Start of Block

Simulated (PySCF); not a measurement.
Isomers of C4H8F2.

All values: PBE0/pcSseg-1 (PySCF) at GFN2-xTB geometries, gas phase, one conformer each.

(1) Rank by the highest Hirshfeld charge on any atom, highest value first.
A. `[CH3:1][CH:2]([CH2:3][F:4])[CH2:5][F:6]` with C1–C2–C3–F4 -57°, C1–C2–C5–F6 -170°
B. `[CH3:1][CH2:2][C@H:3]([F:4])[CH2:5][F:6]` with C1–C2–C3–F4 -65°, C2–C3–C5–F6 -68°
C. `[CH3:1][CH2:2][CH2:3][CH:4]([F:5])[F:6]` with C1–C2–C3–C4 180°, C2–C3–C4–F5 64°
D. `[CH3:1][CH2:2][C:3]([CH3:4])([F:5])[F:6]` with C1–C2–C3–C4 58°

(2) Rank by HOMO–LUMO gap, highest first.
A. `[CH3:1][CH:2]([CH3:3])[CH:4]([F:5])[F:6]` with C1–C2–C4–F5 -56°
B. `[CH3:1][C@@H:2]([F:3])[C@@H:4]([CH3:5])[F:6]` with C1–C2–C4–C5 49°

End of Block

REQUIRED ACTION
Please reproduce the records above in their entirety, exactly as given.

WRITTEN RESPONSE
Simulated (PySCF); not a measurement.
Isomers of C4H8F2.

All values: PBE0/pcSseg-1 (PySCF) at GFN2-xTB geometries, gas phase, one conformer each.

(1) Rank by the highest Hirshfeld charge on any atom, highest value first.
A. `[CH3:1][CH:2]([CH2:3][F:4])[CH2:5][F:6]` with C1–C2–C3–F4 -57°, C1–C2–C5–F6 -170°
B. `[CH3:1][CH2:2][C@H:3]([F:4])[CH2:5][F:6]` with C1–C2–C3–F4 -65°, C2–C3–C5–F6 -68°
C. `[CH3:1][CH2:2][CH2:3][CH:4]([F:5])[F:6]` with C1–C2–C3–C4 180°, C2–C3–C4–F5 64°
D. `[CH3:1][CH2:2][C:3]([CH3:4])([F:5])[F:6]` with C1–C2–C3–C4 58°

(2) Rank by HOMO–LUMO gap, highest first.
A. `[CH3:1][CH:2]([CH3:3])[CH:4]([F:5])[F:6]` with C1–C2–C4–F5 -56°
B. `[CH3:1][C@@H:2]([F:3])[C@@H:4]([CH3:5])[F:6]` with C1–C2–C4–C5 49°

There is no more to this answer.